## ACTION ITEM
Print the lines of the data, starting with the first, up to and including the line where "occupied orbitals outside the frozen core (up, down): [27, 27]" appears.

━━━━━━━━━━━━━━━━━━━━

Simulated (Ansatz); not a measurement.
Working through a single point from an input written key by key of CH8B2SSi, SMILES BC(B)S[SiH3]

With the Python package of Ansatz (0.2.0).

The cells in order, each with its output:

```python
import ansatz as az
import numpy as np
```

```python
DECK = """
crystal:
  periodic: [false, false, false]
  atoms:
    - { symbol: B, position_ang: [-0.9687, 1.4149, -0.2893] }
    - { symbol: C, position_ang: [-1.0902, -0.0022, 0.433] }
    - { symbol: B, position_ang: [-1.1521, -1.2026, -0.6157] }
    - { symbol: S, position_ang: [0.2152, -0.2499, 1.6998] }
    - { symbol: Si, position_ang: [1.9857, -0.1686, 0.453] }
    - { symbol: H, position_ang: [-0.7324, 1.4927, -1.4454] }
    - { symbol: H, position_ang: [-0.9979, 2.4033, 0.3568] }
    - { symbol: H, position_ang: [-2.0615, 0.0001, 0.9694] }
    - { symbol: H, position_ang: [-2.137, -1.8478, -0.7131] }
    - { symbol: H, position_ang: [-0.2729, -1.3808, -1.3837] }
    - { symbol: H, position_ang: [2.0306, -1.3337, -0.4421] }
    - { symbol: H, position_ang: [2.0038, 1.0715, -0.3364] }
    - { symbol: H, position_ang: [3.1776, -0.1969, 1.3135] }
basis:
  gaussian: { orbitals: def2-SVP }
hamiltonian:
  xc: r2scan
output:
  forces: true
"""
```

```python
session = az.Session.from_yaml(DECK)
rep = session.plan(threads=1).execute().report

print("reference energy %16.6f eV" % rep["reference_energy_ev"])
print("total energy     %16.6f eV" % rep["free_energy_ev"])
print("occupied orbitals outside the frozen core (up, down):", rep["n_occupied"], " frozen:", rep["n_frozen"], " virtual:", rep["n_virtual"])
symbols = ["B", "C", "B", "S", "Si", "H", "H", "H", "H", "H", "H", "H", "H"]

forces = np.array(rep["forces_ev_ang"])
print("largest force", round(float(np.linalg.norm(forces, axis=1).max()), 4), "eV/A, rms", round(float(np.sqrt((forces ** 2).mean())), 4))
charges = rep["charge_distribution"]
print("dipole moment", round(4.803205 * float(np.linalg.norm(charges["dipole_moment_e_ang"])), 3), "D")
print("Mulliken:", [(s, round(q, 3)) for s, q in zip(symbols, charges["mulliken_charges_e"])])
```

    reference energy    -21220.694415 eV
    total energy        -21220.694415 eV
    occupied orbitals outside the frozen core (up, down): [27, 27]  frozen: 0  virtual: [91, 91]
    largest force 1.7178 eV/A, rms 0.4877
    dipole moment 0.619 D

━━━━━━━━━━━━━━━━━━━━

## REPLY
Simulated (Ansatz); not a measurement.
Working through a single point from an input written key by key of CH8B2SSi, SMILES BC(B)S[SiH3]

With the Python package of Ansatz (0.2.0).

The cells in order, each with its output:

```python
import ansatz as az
import numpy as np
```

```python
DECK = """
crystal:
  periodic: [false, false, false]
  atoms:
    - { symbol: B, position_ang: [-0.9687, 1.4149, -0.2893] }
    - { symbol: C, position_ang: [-1.0902, -0.0022, 0.433] }
    - { symbol: B, position_ang: [-1.1521, -1.2026, -0.6157] }
    - { symbol: S, position_ang: [0.2152, -0.2499, 1.6998] }
    - { symbol: Si, position_ang: [1.9857, -0.1686, 0.453] }
    - { symbol: H, position_ang: [-0.7324, 1.4927, -1.4454] }
    - { symbol: H, position_ang: [-0.9979, 2.4033, 0.3568] }
    - { symbol: H, position_ang: [-2.0615, 0.0001, 0.9694] }
    - { symbol: H, position_ang: [-2.137, -1.8478, -0.7131] }
    - { symbol: H, position_ang: [-0.2729, -1.3808, -1.3837] }
    - { symbol: H, position_ang: [2.0306, -1.3337, -0.4421] }
    - { symbol: H, position_ang: [2.0038, 1.0715, -0.3364] }
    - { symbol: H, position_ang: [3.1776, -0.1969, 1.3135] }
basis:
  gaussian: { orbitals: def2-SVP }
hamiltonian:
  xc: r2scan
output:
  forces: true
"""
```

```python
session = az.Session.from_yaml(DECK)
rep = session.plan(threads=1).execute().report

print("reference energy %16.6f eV" % rep["reference_energy_ev"])
print("total energy     %16.6f eV" % rep["free_energy_ev"])
print("occupied orbitals outside the frozen core (up, down):", rep["n_occupied"], " frozen:", rep["n_frozen"], " virtual:", rep["n_virtual"])
symbols = ["B", "C", "B", "S", "Si", "H", "H", "H", "H", "H", "H", "H", "H"]

forces = np.array(rep["forces_ev_ang"])
print("largest force", round(float(np.linalg.norm(forces, axis=1).max()), 4), "eV/A, rms", round(float(np.sqrt((forces ** 2).mean())), 4))
charges = rep["charge_distribution"]
print("dipole moment", round(4.803205 * float(np.linalg.norm(charges["dipole_moment_e_ang"])), 3), "D")
print("Mulliken:", [(s, round(q, 3)) for s, q in zip(symbols, charges["mulliken_charges_e"])])
```

    reference energy    -21220.694415 eV
    total energy        -21220.694415 eV
    occupied orbitals outside the frozen core (up, down): [27, 27]  frozen: 0  virtual: [91, 91]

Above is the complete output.